Extracted information: Begin
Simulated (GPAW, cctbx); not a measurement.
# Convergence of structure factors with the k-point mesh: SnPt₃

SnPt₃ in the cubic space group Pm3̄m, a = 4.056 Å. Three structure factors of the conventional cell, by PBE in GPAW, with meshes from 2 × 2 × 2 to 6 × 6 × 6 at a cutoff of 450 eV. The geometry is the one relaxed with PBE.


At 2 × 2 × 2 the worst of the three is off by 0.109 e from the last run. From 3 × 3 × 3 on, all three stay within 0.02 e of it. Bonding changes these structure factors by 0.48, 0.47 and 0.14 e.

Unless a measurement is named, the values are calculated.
Extracted information: End

# Required action
A verbatim version of the complete listing above is to be returned.

# Response
Simulated (GPAW, cctbx); not a measurement.
# Convergence of structure factors with the k-point mesh: SnPt₃

SnPt₃ in the cubic space group Pm3̄m, a = 4.056 Å. Three structure factors of the conventional cell, by PBE in GPAW, with meshes from 2 × 2 × 2 to 6 × 6 × 6 at a cutoff of 450 eV. The geometry is the one relaxed with PBE.


At 2 × 2 × 2 the worst of the three is off by 0.109 e from the last run. From 3 × 3 × 3 on, all three stay within 0.02 e of it. Bonding changes these structure factors by 0.48, 0.47 and 0.14 e.

Unless a measurement is named, the values are calculated.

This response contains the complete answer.